→ **WORK INSTRUCTION**
Given the material below, return only the lines starting at the line with "Wanted: the zero-point" and ending at the line with "Most raw output is cut from this account.", exactly as they appear.

======== INFORMATION SHOWN

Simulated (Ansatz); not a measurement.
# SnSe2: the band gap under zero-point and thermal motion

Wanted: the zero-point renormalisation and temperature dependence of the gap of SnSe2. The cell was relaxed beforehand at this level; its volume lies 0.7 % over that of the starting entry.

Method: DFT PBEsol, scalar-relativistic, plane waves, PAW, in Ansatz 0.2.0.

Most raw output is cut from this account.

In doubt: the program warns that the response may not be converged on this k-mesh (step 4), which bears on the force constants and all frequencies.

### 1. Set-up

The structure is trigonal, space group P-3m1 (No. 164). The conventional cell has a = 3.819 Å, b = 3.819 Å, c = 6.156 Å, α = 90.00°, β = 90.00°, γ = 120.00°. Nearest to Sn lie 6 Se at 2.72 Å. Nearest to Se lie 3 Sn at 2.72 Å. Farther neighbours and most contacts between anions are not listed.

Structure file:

================

→ **YOUR SOLUTION**
Wanted: the zero-point renormalisation and temperature dependence of the gap of SnSe2. The cell was relaxed beforehand at this level; its volume lies 0.7 % over that of the starting entry.

Method: DFT PBEsol, scalar-relativistic, plane waves, PAW, in Ansatz 0.2.0.

Most raw output is cut from this account.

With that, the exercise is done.